Word for word, return the lines from the start of the entries below through the line that has "-5.76 | 5.93 |".

━━━ Provided material ━━━

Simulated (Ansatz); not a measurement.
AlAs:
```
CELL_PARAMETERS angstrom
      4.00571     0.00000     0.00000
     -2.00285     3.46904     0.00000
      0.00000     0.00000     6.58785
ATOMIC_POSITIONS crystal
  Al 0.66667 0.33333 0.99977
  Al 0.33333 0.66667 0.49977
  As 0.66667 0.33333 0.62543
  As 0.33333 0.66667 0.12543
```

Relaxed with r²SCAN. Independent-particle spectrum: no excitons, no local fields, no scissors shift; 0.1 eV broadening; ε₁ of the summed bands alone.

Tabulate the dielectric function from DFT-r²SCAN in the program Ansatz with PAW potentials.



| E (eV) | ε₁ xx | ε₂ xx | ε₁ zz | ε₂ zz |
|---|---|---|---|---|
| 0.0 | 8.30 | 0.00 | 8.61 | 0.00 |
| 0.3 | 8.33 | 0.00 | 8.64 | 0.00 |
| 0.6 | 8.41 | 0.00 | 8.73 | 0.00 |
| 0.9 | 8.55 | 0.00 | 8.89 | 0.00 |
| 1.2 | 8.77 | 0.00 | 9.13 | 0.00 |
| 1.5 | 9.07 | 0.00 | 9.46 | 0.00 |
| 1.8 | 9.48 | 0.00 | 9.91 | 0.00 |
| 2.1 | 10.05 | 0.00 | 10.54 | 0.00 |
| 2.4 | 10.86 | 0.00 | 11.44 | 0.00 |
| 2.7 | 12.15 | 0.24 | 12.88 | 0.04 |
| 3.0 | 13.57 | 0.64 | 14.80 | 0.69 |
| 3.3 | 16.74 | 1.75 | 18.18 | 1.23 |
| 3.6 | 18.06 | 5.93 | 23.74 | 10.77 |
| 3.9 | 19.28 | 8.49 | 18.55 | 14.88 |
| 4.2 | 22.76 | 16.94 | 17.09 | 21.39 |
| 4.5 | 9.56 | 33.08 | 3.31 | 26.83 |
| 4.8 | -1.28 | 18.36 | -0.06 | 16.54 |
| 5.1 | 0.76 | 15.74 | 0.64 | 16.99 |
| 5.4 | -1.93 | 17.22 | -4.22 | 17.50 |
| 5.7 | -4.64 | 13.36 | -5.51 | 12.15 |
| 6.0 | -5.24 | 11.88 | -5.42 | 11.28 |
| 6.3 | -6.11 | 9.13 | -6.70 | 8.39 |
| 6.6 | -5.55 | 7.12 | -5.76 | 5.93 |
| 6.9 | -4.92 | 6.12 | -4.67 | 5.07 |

━━━

Result –
Simulated (Ansatz); not a measurement.
AlAs:
```
CELL_PARAMETERS angstrom
      4.00571     0.00000     0.00000
     -2.00285     3.46904     0.00000
      0.00000     0.00000     6.58785
ATOMIC_POSITIONS crystal
  Al 0.66667 0.33333 0.99977
  Al 0.33333 0.66667 0.49977
  As 0.66667 0.33333 0.62543
  As 0.33333 0.66667 0.12543
```

Relaxed with r²SCAN. Independent-particle spectrum: no excitons, no local fields, no scissors shift; 0.1 eV broadening; ε₁ of the summed bands alone.

Tabulate the dielectric function from DFT-r²SCAN in the program Ansatz with PAW potentials.



| E (eV) | ε₁ xx | ε₂ xx | ε₁ zz | ε₂ zz |
|---|---|---|---|---|
| 0.0 | 8.30 | 0.00 | 8.61 | 0.00 |
| 0.3 | 8.33 | 0.00 | 8.64 | 0.00 |
| 0.6 | 8.41 | 0.00 | 8.73 | 0.00 |
| 0.9 | 8.55 | 0.00 | 8.89 | 0.00 |
| 1.2 | 8.77 | 0.00 | 9.13 | 0.00 |
| 1.5 | 9.07 | 0.00 | 9.46 | 0.00 |
| 1.8 | 9.48 | 0.00 | 9.91 | 0.00 |
| 2.1 | 10.05 | 0.00 | 10.54 | 0.00 |
| 2.4 | 10.86 | 0.00 | 11.44 | 0.00 |
| 2.7 | 12.15 | 0.24 | 12.88 | 0.04 |
| 3.0 | 13.57 | 0.64 | 14.80 | 0.69 |
| 3.3 | 16.74 | 1.75 | 18.18 | 1.23 |
| 3.6 | 18.06 | 5.93 | 23.74 | 10.77 |
| 3.9 | 19.28 | 8.49 | 18.55 | 14.88 |
| 4.2 | 22.76 | 16.94 | 17.09 | 21.39 |
| 4.5 | 9.56 | 33.08 | 3.31 | 26.83 |
| 4.8 | -1.28 | 18.36 | -0.06 | 16.54 |
| 5.1 | 0.76 | 15.74 | 0.64 | 16.99 |
| 5.4 | -1.93 | 17.22 | -4.22 | 17.50 |
| 5.7 | -4.64 | 13.36 | -5.51 | 12.15 |
| 6.0 | -5.24 | 11.88 | -5.42 | 11.28 |
| 6.3 | -6.11 | 9.13 | -6.70 | 8.39 |
| 6.6 | -5.55 | 7.12 | -5.76 | 5.93 |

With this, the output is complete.